Data records
────────────────────────────────────────
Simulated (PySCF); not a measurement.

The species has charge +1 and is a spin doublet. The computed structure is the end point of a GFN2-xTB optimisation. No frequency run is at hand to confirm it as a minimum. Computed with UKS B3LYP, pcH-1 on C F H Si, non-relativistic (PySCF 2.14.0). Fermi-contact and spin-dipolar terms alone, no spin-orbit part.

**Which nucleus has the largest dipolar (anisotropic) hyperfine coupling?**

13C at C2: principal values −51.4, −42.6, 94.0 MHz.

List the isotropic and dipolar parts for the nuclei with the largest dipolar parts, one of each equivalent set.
────────────────────────────────────────

Activity
Reproduce the whole listing so that each line matches the original exactly.

Response
Simulated (PySCF); not a measurement.

The species has charge +1 and is a spin doublet. The computed structure is the end point of a GFN2-xTB optimisation. No frequency run is at hand to confirm it as a minimum. Computed with UKS B3LYP, pcH-1 on C F H Si, non-relativistic (PySCF 2.14.0). Fermi-contact and spin-dipolar terms alone, no spin-orbit part.

**Which nucleus has the largest dipolar (anisotropic) hyperfine coupling?**

13C at C2: principal values −51.4, −42.6, 94.0 MHz.

List the isotropic and dipolar parts for the nuclei with the largest dipolar parts, one of each equivalent set.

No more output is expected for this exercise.